Data for review =
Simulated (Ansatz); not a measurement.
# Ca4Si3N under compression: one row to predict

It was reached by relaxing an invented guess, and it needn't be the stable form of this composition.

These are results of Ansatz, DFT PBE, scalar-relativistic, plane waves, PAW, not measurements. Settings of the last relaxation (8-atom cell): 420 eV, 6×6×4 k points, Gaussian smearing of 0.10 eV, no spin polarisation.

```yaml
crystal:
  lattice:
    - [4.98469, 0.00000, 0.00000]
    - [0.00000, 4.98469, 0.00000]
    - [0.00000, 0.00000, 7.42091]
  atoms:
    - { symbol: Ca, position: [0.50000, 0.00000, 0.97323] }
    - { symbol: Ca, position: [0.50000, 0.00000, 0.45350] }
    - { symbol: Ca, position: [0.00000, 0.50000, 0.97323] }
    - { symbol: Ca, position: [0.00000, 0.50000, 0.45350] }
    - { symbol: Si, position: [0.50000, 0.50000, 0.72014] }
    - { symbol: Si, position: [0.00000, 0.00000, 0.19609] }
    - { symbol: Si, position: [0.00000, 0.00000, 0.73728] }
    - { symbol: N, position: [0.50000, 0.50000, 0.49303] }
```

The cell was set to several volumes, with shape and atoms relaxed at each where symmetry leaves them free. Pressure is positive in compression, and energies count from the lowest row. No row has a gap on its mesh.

Activity =
Would you be able to transcribe every line of the data exactly?

Your response =
Simulated (Ansatz); not a measurement.
# Ca4Si3N under compression: one row to predict

It was reached by relaxing an invented guess, and it needn't be the stable form of this composition.

These are results of Ansatz, DFT PBE, scalar-relativistic, plane waves, PAW, not measurements. Settings of the last relaxation (8-atom cell): 420 eV, 6×6×4 k points, Gaussian smearing of 0.10 eV, no spin polarisation.

```yaml
crystal:
  lattice:
    - [4.98469, 0.00000, 0.00000]
    - [0.00000, 4.98469, 0.00000]
    - [0.00000, 0.00000, 7.42091]
  atoms:
    - { symbol: Ca, position: [0.50000, 0.00000, 0.97323] }
    - { symbol: Ca, position: [0.50000, 0.00000, 0.45350] }
    - { symbol: Ca, position: [0.00000, 0.50000, 0.97323] }
    - { symbol: Ca, position: [0.00000, 0.50000, 0.45350] }
    - { symbol: Si, position: [0.50000, 0.50000, 0.72014] }
    - { symbol: Si, position: [0.00000, 0.00000, 0.19609] }
    - { symbol: Si, position: [0.00000, 0.00000, 0.73728] }
    - { symbol: N, position: [0.50000, 0.50000, 0.49303] }
```

The cell was set to several volumes, with shape and atoms relaxed at each where symmetry leaves them free. Pressure is positive in compression, and energies count from the lowest row. No row has a gap on its mesh.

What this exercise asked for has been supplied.